Activity: Output every record below precisely as it is written.

Data records:
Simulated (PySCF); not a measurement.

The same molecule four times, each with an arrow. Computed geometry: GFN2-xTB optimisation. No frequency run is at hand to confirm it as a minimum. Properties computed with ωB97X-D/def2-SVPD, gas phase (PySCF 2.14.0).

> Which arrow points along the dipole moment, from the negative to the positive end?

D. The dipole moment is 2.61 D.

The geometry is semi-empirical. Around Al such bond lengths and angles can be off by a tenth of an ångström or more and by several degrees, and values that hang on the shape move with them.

Exercise solution:
Simulated (PySCF); not a measurement.

The same molecule four times, each with an arrow. Computed geometry: GFN2-xTB optimisation. No frequency run is at hand to confirm it as a minimum. Properties computed with ωB97X-D/def2-SVPD, gas phase (PySCF 2.14.0).

> Which arrow points along the dipole moment, from the negative to the positive end?

D. The dipole moment is 2.61 D.

The geometry is semi-empirical. Around Al such bond lengths and angles can be off by a tenth of an ångström or more and by several degrees, and values that hang on the shape move with them.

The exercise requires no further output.